========================================================================

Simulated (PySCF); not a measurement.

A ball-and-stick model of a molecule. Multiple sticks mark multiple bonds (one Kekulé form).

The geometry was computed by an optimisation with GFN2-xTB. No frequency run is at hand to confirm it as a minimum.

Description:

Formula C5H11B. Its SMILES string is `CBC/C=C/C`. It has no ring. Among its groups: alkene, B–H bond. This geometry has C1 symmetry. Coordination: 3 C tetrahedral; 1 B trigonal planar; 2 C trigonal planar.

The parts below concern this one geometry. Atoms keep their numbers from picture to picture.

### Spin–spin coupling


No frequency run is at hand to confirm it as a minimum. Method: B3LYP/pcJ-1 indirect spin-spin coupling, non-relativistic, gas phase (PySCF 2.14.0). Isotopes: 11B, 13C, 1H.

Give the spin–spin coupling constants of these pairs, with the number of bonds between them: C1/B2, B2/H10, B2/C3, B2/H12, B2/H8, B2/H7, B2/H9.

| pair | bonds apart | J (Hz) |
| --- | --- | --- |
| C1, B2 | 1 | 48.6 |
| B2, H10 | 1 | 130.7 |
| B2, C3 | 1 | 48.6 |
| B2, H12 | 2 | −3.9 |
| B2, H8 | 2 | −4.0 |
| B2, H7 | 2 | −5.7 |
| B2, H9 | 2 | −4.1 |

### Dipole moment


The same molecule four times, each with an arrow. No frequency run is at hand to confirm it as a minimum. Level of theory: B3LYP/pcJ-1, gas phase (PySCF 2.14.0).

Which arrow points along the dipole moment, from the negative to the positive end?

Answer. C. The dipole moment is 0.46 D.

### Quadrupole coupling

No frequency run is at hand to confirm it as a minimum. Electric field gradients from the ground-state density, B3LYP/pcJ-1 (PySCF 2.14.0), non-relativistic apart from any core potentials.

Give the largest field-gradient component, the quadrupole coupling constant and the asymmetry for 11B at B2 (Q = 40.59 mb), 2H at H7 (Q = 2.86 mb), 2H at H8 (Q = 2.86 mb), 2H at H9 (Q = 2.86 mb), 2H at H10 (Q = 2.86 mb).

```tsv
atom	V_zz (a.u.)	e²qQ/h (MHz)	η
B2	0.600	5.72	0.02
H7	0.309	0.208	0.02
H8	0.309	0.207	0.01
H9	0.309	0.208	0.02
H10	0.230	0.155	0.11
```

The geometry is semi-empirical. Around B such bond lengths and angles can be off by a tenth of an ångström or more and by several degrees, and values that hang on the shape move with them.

========================================================================

__WORK TASK__: Take the stretch of lines above from the one containing "apart | J (Hz) |" through the one containing "### Dipole moment" and repeat it exactly, adding no other line.

__TASK RESULT__:
| pair | bonds apart | J (Hz) |
| --- | --- | --- |
| C1, B2 | 1 | 48.6 |
| B2, H10 | 1 | 130.7 |
| B2, C3 | 1 | 48.6 |
| B2, H12 | 2 | −3.9 |
| B2, H8 | 2 | −4.0 |
| B2, H7 | 2 | −5.7 |
| B2, H9 | 2 | −4.1 |

### Dipole moment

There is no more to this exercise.